| Work instruction |
Keep only the lines from the start of the data through the line containing "# In2Ge2O7, a", and output them exactly.

┄┄┄┄┄┄┄┄┄┄┄┄┄┄┄┄┄┄┄┄
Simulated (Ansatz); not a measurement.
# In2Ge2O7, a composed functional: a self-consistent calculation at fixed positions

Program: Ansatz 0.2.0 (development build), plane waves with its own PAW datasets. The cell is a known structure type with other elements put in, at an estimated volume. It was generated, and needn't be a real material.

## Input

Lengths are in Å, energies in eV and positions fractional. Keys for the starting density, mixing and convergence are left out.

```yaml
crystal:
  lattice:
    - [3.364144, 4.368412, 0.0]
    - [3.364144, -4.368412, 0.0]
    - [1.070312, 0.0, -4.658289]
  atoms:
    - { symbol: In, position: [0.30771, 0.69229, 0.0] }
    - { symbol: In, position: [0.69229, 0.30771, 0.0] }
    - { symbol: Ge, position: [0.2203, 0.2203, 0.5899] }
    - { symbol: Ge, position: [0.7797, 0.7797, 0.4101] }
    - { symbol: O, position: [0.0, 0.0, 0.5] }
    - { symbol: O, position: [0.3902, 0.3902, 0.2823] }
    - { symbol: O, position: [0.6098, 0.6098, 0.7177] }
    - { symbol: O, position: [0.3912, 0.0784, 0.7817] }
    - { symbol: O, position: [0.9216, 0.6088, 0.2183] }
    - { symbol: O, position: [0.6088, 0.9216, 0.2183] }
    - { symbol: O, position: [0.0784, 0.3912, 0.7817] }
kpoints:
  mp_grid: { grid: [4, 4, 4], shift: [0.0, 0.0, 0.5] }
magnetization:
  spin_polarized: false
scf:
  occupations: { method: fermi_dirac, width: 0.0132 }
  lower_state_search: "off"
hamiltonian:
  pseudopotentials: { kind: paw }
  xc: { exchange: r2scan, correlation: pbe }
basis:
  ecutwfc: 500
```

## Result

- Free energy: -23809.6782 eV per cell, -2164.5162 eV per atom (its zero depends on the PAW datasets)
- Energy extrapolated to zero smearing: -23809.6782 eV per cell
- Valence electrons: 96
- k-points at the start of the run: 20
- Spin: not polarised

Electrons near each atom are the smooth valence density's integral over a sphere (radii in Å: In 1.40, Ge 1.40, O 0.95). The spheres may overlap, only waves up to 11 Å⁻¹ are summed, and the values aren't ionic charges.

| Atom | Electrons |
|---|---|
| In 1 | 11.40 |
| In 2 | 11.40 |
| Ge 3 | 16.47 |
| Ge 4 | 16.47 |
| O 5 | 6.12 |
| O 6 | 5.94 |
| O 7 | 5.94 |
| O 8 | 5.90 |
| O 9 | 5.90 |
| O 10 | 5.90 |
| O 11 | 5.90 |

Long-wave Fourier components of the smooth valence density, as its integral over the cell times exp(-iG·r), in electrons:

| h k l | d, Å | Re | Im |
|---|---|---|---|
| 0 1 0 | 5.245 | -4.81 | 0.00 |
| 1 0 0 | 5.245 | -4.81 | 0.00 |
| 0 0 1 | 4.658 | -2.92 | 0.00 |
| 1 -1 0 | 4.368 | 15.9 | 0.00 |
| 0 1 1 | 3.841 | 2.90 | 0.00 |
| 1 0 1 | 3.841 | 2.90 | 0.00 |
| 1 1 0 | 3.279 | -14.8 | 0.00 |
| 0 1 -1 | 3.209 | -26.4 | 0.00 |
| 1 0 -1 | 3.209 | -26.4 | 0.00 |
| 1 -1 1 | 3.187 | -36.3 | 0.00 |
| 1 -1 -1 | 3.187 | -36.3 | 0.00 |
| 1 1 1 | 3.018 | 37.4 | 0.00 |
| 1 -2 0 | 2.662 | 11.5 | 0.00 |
┄┄┄┄┄┄┄┄┄┄┄┄┄┄┄┄┄┄┄┄

| Answer space |
Simulated (Ansatz); not a measurement.
# In2Ge2O7, a composed functional: a self-consistent calculation at fixed positions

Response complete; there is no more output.